• [DATASET CONTENT]:
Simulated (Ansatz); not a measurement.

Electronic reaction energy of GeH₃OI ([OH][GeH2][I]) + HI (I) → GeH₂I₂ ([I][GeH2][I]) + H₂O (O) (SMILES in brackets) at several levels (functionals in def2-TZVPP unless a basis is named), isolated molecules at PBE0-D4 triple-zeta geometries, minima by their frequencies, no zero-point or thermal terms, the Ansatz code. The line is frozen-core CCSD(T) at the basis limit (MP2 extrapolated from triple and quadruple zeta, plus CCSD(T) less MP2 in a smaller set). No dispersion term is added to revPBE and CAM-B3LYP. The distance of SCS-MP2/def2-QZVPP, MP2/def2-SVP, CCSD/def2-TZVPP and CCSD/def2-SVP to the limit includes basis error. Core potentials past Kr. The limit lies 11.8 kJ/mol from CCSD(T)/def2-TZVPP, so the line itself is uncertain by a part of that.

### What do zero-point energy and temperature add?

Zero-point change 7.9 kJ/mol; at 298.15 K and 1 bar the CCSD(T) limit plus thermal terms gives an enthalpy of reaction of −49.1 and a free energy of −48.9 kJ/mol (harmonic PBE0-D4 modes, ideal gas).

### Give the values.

• [TASK ITEM]:
Repeat each of the entries exactly.

• [EXPECTED ANSWER]:
Simulated (Ansatz); not a measurement.

Electronic reaction energy of GeH₃OI ([OH][GeH2][I]) + HI (I) → GeH₂I₂ ([I][GeH2][I]) + H₂O (O) (SMILES in brackets) at several levels (functionals in def2-TZVPP unless a basis is named), isolated molecules at PBE0-D4 triple-zeta geometries, minima by their frequencies, no zero-point or thermal terms, the Ansatz code. The line is frozen-core CCSD(T) at the basis limit (MP2 extrapolated from triple and quadruple zeta, plus CCSD(T) less MP2 in a smaller set). No dispersion term is added to revPBE and CAM-B3LYP. The distance of SCS-MP2/def2-QZVPP, MP2/def2-SVP, CCSD/def2-TZVPP and CCSD/def2-SVP to the limit includes basis error. Core potentials past Kr. The limit lies 11.8 kJ/mol from CCSD(T)/def2-TZVPP, so the line itself is uncertain by a part of that.

### What do zero-point energy and temperature add?

Zero-point change 7.9 kJ/mol; at 298.15 K and 1 bar the CCSD(T) limit plus thermal terms gives an enthalpy of reaction of −49.1 and a free energy of −48.9 kJ/mol (harmonic PBE0-D4 modes, ideal gas).

### Give the values.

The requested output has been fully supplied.